• • • •

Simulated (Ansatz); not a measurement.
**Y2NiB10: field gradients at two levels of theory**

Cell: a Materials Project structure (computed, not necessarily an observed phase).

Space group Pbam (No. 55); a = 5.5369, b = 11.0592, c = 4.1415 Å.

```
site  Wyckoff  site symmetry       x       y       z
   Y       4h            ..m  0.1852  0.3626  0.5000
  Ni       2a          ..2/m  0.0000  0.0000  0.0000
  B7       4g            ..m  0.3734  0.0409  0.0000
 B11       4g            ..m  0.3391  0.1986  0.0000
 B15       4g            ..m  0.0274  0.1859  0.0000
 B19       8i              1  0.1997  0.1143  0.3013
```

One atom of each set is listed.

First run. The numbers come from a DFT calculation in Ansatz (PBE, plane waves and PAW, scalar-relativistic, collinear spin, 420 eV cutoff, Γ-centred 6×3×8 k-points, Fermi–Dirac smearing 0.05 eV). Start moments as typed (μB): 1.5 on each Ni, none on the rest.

• • • •

Assigned task: Take the entries above and return only the lines from the one with "levels of theory**" to the one with "One atom of each set is listed.", both included, unchanged.

Result:
**Y2NiB10: field gradients at two levels of theory**

Cell: a Materials Project structure (computed, not necessarily an observed phase).

Space group Pbam (No. 55); a = 5.5369, b = 11.0592, c = 4.1415 Å.

```
site  Wyckoff  site symmetry       x       y       z
   Y       4h            ..m  0.1852  0.3626  0.5000
  Ni       2a          ..2/m  0.0000  0.0000  0.0000
  B7       4g            ..m  0.3734  0.0409  0.0000
 B11       4g            ..m  0.3391  0.1986  0.0000
 B15       4g            ..m  0.0274  0.1859  0.0000
 B19       8i              1  0.1997  0.1143  0.3013
```

One atom of each set is listed.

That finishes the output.